Information given:
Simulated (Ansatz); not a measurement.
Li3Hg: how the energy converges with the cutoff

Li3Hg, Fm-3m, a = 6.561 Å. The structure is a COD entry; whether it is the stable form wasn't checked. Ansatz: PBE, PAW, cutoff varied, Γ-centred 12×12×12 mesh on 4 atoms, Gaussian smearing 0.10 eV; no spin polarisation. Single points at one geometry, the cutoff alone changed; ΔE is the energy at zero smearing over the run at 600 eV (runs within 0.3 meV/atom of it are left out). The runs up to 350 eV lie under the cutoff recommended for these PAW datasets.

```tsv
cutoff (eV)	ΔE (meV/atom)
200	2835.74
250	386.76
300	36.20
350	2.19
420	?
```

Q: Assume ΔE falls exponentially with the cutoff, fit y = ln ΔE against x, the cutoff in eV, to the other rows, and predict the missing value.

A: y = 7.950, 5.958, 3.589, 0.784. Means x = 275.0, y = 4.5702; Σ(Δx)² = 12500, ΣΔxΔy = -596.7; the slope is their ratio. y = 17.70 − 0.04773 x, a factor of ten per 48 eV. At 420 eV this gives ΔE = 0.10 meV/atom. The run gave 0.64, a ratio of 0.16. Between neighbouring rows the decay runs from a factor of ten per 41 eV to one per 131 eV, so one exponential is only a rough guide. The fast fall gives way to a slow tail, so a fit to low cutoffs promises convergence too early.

Requirement: Write the data out again. Match it word for word.

Worked solution:
Simulated (Ansatz); not a measurement.
Li3Hg: how the energy converges with the cutoff

Li3Hg, Fm-3m, a = 6.561 Å. The structure is a COD entry; whether it is the stable form wasn't checked. Ansatz: PBE, PAW, cutoff varied, Γ-centred 12×12×12 mesh on 4 atoms, Gaussian smearing 0.10 eV; no spin polarisation. Single points at one geometry, the cutoff alone changed; ΔE is the energy at zero smearing over the run at 600 eV (runs within 0.3 meV/atom of it are left out). The runs up to 350 eV lie under the cutoff recommended for these PAW datasets.

```tsv
cutoff (eV)	ΔE (meV/atom)
200	2835.74
250	386.76
300	36.20
350	2.19
420	?
```

Q: Assume ΔE falls exponentially with the cutoff, fit y = ln ΔE against x, the cutoff in eV, to the other rows, and predict the missing value.

A: y = 7.950, 5.958, 3.589, 0.784. Means x = 275.0, y = 4.5702; Σ(Δx)² = 12500, ΣΔxΔy = -596.7; the slope is their ratio. y = 17.70 − 0.04773 x, a factor of ten per 48 eV. At 420 eV this gives ΔE = 0.10 meV/atom. The run gave 0.64, a ratio of 0.16. Between neighbouring rows the decay runs from a factor of ten per 41 eV to one per 131 eV, so one exponential is only a rough guide. The fast fall gives way to a slow tail, so a fit to low cutoffs promises convergence too early.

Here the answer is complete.